_Requirement_
The response must consist of every record, restated word for word.

_Dataset content_
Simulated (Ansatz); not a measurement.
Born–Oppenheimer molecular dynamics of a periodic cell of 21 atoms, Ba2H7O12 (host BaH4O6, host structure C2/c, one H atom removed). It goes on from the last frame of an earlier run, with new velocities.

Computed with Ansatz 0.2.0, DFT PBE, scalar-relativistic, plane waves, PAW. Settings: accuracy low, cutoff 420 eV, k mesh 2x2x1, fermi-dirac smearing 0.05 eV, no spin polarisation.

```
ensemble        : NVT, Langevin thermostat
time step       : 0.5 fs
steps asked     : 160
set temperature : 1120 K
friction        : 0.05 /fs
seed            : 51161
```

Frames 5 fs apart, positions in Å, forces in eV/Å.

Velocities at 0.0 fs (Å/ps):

_Task output_
Simulated (Ansatz); not a measurement.
Born–Oppenheimer molecular dynamics of a periodic cell of 21 atoms, Ba2H7O12 (host BaH4O6, host structure C2/c, one H atom removed). It goes on from the last frame of an earlier run, with new velocities.

Computed with Ansatz 0.2.0, DFT PBE, scalar-relativistic, plane waves, PAW. Settings: accuracy low, cutoff 420 eV, k mesh 2x2x1, fermi-dirac smearing 0.05 eV, no spin polarisation.

```
ensemble        : NVT, Langevin thermostat
time step       : 0.5 fs
steps asked     : 160
set temperature : 1120 K
friction        : 0.05 /fs
seed            : 51161
```

Frames 5 fs apart, positions in Å, forces in eV/Å.

Velocities at 0.0 fs (Å/ps):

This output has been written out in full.